* **Data under study**
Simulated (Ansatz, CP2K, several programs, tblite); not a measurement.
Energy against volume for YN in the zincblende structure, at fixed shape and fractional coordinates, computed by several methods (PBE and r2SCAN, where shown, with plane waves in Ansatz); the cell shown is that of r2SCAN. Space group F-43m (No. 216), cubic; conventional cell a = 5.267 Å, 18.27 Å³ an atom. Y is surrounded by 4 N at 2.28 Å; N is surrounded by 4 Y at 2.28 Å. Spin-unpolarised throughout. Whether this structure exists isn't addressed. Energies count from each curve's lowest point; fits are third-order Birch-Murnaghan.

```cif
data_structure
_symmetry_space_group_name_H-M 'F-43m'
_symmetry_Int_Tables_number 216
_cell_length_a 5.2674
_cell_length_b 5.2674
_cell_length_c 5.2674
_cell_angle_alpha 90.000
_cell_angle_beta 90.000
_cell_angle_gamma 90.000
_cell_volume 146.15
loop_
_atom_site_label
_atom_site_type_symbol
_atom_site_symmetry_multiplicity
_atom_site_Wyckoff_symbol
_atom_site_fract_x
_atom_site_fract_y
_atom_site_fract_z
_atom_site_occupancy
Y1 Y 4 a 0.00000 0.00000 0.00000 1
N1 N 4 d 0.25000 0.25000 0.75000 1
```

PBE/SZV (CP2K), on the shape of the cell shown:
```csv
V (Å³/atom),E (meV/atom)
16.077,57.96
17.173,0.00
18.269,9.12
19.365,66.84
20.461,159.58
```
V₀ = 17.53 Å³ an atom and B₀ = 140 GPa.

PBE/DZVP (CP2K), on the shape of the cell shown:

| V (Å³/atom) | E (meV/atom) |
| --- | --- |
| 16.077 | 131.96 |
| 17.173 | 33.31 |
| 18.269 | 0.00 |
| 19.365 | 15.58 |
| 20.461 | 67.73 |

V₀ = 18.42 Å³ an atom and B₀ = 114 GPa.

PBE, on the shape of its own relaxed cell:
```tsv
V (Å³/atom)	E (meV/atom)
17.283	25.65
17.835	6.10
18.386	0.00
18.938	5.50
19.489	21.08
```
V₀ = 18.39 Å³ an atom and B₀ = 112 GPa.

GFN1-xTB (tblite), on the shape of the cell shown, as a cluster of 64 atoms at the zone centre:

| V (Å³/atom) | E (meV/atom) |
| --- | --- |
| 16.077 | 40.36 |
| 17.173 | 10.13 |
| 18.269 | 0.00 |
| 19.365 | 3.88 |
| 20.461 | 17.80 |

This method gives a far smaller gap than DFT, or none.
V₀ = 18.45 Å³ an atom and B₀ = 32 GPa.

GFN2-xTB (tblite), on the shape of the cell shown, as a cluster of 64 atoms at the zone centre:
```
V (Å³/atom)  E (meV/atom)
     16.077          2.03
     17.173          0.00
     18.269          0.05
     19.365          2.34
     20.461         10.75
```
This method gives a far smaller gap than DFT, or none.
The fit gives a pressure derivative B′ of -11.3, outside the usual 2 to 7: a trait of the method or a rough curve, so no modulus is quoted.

* **Work item**
Within the listing above, extract exactly the lines from the line with "16.077 | 131.96 |" to the line with "V₀ = 18.39 Å³ an atom and B₀ = 112 GPa.", the two named lines included, and no others.

* **Your response**
| 16.077 | 131.96 |
| 17.173 | 33.31 |
| 18.269 | 0.00 |
| 19.365 | 15.58 |
| 20.461 | 67.73 |

V₀ = 18.42 Å³ an atom and B₀ = 114 GPa.

PBE, on the shape of its own relaxed cell:
```tsv
V (Å³/atom)	E (meV/atom)
17.283	25.65
17.835	6.10
18.386	0.00
18.938	5.50
19.489	21.08
```
V₀ = 18.39 Å³ an atom and B₀ = 112 GPa.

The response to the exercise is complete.